# [Information]
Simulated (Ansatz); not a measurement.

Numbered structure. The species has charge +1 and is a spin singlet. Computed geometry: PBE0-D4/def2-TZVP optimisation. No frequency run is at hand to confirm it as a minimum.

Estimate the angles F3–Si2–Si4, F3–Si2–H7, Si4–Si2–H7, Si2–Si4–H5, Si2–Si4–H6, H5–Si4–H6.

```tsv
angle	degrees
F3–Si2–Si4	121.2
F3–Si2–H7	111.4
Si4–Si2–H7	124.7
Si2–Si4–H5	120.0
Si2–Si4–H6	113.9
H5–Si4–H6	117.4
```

# [Work order]
Word for word, transcribe all of the entries shown above.

# [Answer space]
Simulated (Ansatz); not a measurement.

Numbered structure. The species has charge +1 and is a spin singlet. Computed geometry: PBE0-D4/def2-TZVP optimisation. No frequency run is at hand to confirm it as a minimum.

Estimate the angles F3–Si2–Si4, F3–Si2–H7, Si4–Si2–H7, Si2–Si4–H5, Si2–Si4–H6, H5–Si4–H6.

```tsv
angle	degrees
F3–Si2–Si4	121.2
F3–Si2–H7	111.4
Si4–Si2–H7	124.7
Si2–Si4–H5	120.0
Si2–Si4–H6	113.9
H5–Si4–H6	117.4
```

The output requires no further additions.